**EXERCISE:**
Each line of the data has to be transcribed exactly.

**STUDY MATERIAL:**
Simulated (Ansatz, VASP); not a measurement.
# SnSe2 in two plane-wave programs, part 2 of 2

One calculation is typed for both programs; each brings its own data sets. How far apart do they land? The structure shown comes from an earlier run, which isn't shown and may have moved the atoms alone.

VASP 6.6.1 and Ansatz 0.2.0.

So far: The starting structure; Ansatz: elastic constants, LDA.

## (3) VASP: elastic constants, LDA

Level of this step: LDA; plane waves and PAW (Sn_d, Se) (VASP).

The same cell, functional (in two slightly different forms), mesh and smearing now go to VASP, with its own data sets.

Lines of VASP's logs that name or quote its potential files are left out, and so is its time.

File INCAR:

**TASK RESULT:**
Simulated (Ansatz, VASP); not a measurement.
# SnSe2 in two plane-wave programs, part 2 of 2

One calculation is typed for both programs; each brings its own data sets. How far apart do they land? The structure shown comes from an earlier run, which isn't shown and may have moved the atoms alone.

VASP 6.6.1 and Ansatz 0.2.0.

So far: The starting structure; Ansatz: elastic constants, LDA.

## (3) VASP: elastic constants, LDA

Level of this step: LDA; plane waves and PAW (Sn_d, Se) (VASP).

The same cell, functional (in two slightly different forms), mesh and smearing now go to VASP, with its own data sets.

Lines of VASP's logs that name or quote its potential files are left out, and so is its time.

File INCAR:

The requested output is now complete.